**Action item**
Write out every line exactly, from the first line of the records below through the line that contains "The intended calculation: Sr₃MgSi₂O₈, density".

Start of Extracted records
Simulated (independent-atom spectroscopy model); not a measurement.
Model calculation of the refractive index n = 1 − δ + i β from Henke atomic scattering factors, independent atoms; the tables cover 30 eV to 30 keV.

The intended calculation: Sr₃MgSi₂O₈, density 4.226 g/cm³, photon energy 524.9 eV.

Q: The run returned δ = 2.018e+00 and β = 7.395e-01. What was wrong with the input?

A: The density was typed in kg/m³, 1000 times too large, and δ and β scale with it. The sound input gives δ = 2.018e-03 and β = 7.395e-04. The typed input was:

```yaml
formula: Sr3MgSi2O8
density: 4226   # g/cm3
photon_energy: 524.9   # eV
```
End of Extracted records

**Answer space**
Simulated (independent-atom spectroscopy model); not a measurement.
Model calculation of the refractive index n = 1 − δ + i β from Henke atomic scattering factors, independent atoms; the tables cover 30 eV to 30 keV.

The intended calculation: Sr₃MgSi₂O₈, density 4.226 g/cm³, photon energy 524.9 eV.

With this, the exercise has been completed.